> _ASSIGNED TASK_
Restating the records exactly is the whole task.

^^^^
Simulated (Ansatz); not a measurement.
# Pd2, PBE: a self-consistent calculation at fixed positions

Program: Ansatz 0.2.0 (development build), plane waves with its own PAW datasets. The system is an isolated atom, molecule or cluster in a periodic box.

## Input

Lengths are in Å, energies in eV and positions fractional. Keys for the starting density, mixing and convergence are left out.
^^^^

> _TASK ANSWER_
Simulated (Ansatz); not a measurement.
# Pd2, PBE: a self-consistent calculation at fixed positions

Program: Ansatz 0.2.0 (development build), plane waves with its own PAW datasets. The system is an isolated atom, molecule or cluster in a periodic box.

## Input

Lengths are in Å, energies in eV and positions fractional. Keys for the starting density, mixing and convergence are left out.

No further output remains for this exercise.